Work item: From the records below, set down exactly the lines starting with the line that contains "## KI: biaxial" and going on through the line that contains "Final structure (turned". Nothing else is wanted.

════════════════════

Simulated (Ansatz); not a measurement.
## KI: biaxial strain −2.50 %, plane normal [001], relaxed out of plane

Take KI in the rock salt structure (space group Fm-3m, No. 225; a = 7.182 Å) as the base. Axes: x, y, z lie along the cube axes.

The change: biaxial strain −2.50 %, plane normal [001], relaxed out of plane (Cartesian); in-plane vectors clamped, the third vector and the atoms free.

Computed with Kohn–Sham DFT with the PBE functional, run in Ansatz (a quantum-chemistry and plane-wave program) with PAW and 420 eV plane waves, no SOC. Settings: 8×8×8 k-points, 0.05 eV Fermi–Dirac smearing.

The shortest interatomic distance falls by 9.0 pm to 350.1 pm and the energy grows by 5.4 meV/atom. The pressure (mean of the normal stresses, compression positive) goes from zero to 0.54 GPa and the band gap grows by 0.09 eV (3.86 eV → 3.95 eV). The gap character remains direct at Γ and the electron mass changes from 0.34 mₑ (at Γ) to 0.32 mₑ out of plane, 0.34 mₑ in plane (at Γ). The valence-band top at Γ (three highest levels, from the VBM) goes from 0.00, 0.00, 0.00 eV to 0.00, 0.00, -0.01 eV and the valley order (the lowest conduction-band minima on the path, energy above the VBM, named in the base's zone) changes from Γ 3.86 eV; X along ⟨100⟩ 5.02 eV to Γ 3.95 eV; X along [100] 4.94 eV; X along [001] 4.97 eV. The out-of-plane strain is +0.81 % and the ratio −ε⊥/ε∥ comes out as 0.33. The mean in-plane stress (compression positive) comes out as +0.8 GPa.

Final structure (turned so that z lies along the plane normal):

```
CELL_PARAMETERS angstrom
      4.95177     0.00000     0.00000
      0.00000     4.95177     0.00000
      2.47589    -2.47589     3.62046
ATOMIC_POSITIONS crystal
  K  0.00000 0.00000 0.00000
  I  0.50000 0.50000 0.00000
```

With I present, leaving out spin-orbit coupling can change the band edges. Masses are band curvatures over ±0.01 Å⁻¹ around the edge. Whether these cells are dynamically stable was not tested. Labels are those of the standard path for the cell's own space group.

════════════════════

Exercise result:
## KI: biaxial strain −2.50 %, plane normal [001], relaxed out of plane

Take KI in the rock salt structure (space group Fm-3m, No. 225; a = 7.182 Å) as the base. Axes: x, y, z lie along the cube axes.

The change: biaxial strain −2.50 %, plane normal [001], relaxed out of plane (Cartesian); in-plane vectors clamped, the third vector and the atoms free.

Computed with Kohn–Sham DFT with the PBE functional, run in Ansatz (a quantum-chemistry and plane-wave program) with PAW and 420 eV plane waves, no SOC. Settings: 8×8×8 k-points, 0.05 eV Fermi–Dirac smearing.

The shortest interatomic distance falls by 9.0 pm to 350.1 pm and the energy grows by 5.4 meV/atom. The pressure (mean of the normal stresses, compression positive) goes from zero to 0.54 GPa and the band gap grows by 0.09 eV (3.86 eV → 3.95 eV). The gap character remains direct at Γ and the electron mass changes from 0.34 mₑ (at Γ) to 0.32 mₑ out of plane, 0.34 mₑ in plane (at Γ). The valence-band top at Γ (three highest levels, from the VBM) goes from 0.00, 0.00, 0.00 eV to 0.00, 0.00, -0.01 eV and the valley order (the lowest conduction-band minima on the path, energy above the VBM, named in the base's zone) changes from Γ 3.86 eV; X along ⟨100⟩ 5.02 eV to Γ 3.95 eV; X along [100] 4.94 eV; X along [001] 4.97 eV. The out-of-plane strain is +0.81 % and the ratio −ε⊥/ε∥ comes out as 0.33. The mean in-plane stress (compression positive) comes out as +0.8 GPa.

Final structure (turned so that z lies along the plane normal):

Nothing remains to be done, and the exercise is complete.